| Action item |
Please copy out every line of the data word for word.

(Beginning of Given records)

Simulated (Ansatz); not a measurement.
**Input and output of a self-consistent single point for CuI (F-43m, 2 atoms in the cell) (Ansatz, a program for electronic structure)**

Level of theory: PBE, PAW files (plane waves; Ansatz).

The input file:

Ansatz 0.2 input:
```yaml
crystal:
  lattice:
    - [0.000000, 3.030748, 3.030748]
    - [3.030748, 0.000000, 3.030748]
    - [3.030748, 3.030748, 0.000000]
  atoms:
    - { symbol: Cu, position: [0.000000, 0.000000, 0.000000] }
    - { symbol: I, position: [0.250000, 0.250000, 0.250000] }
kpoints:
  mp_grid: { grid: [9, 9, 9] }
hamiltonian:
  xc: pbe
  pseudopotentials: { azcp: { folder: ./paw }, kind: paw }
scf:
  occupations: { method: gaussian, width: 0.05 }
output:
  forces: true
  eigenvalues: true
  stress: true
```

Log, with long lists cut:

(End of Given records)

| Written answer |
Simulated (Ansatz); not a measurement.
**Input and output of a self-consistent single point for CuI (F-43m, 2 atoms in the cell) (Ansatz, a program for electronic structure)**

Level of theory: PBE, PAW files (plane waves; Ansatz).

The input file:

Ansatz 0.2 input:
```yaml
crystal:
  lattice:
    - [0.000000, 3.030748, 3.030748]
    - [3.030748, 0.000000, 3.030748]
    - [3.030748, 3.030748, 0.000000]
  atoms:
    - { symbol: Cu, position: [0.000000, 0.000000, 0.000000] }
    - { symbol: I, position: [0.250000, 0.250000, 0.250000] }
kpoints:
  mp_grid: { grid: [9, 9, 9] }
hamiltonian:
  xc: pbe
  pseudopotentials: { azcp: { folder: ./paw }, kind: paw }
scf:
  occupations: { method: gaussian, width: 0.05 }
output:
  forces: true
  eigenvalues: true
  stress: true
```

Log, with long lists cut:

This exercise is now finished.